SUPPLIED INFORMATION>
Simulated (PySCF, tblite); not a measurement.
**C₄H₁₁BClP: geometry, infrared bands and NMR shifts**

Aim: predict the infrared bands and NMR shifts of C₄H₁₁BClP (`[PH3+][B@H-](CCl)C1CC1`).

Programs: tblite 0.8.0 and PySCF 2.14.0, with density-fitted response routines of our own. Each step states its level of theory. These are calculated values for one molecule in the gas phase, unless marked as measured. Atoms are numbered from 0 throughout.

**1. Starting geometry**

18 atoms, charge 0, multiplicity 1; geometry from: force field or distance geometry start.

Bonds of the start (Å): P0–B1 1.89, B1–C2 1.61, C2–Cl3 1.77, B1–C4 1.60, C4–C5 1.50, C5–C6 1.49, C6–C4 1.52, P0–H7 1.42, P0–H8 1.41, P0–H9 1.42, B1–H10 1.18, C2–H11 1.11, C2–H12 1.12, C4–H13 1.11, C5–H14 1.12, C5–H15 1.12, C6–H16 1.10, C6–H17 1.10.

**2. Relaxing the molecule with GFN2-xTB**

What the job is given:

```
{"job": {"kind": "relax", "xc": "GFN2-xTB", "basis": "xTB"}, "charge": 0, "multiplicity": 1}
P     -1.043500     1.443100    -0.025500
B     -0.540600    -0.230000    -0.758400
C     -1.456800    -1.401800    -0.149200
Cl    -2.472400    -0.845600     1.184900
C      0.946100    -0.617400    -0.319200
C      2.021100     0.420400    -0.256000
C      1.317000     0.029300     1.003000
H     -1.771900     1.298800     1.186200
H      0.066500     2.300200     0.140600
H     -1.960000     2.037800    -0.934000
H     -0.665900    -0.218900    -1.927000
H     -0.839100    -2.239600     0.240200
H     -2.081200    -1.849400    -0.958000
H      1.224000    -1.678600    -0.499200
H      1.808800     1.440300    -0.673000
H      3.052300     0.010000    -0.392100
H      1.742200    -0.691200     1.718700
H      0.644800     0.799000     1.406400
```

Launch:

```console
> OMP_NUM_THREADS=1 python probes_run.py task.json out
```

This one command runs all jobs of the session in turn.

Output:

ASSIGNED TASK>
Transcribe exactly, and only, the lines from the opening line of the records through the line containing "Aim: predict the".

WRITTEN ANSWER>
Simulated (PySCF, tblite); not a measurement.
**C₄H₁₁BClP: geometry, infrared bands and NMR shifts**

Aim: predict the infrared bands and NMR shifts of C₄H₁₁BClP (`[PH3+][B@H-](CCl)C1CC1`).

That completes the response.